[EXCERPTED DATA]:
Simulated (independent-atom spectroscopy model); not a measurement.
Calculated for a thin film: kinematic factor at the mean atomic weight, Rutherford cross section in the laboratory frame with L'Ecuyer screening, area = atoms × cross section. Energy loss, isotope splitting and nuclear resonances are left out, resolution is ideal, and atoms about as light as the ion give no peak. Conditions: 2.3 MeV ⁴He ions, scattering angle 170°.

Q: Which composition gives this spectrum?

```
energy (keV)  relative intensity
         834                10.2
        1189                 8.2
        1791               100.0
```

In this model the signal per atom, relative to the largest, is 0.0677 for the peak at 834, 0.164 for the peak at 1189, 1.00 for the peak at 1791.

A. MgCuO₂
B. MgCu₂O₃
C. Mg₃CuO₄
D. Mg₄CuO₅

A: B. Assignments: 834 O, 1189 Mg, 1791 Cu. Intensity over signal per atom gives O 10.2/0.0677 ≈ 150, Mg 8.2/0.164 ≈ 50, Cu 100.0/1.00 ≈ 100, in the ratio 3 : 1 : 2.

[ACTIVITY]:
All of the data above is to be given again, word for word.

[SOLUTION]:
Simulated (independent-atom spectroscopy model); not a measurement.
Calculated for a thin film: kinematic factor at the mean atomic weight, Rutherford cross section in the laboratory frame with L'Ecuyer screening, area = atoms × cross section. Energy loss, isotope splitting and nuclear resonances are left out, resolution is ideal, and atoms about as light as the ion give no peak. Conditions: 2.3 MeV ⁴He ions, scattering angle 170°.

Q: Which composition gives this spectrum?

```
energy (keV)  relative intensity
         834                10.2
        1189                 8.2
        1791               100.0
```

In this model the signal per atom, relative to the largest, is 0.0677 for the peak at 834, 0.164 for the peak at 1189, 1.00 for the peak at 1791.

A. MgCuO₂
B. MgCu₂O₃
C. Mg₃CuO₄
D. Mg₄CuO₅

A: B. Assignments: 834 O, 1189 Mg, 1791 Cu. Intensity over signal per atom gives O 10.2/0.0677 ≈ 150, Mg 8.2/0.164 ≈ 50, Cu 100.0/1.00 ≈ 100, in the ratio 3 : 1 : 2.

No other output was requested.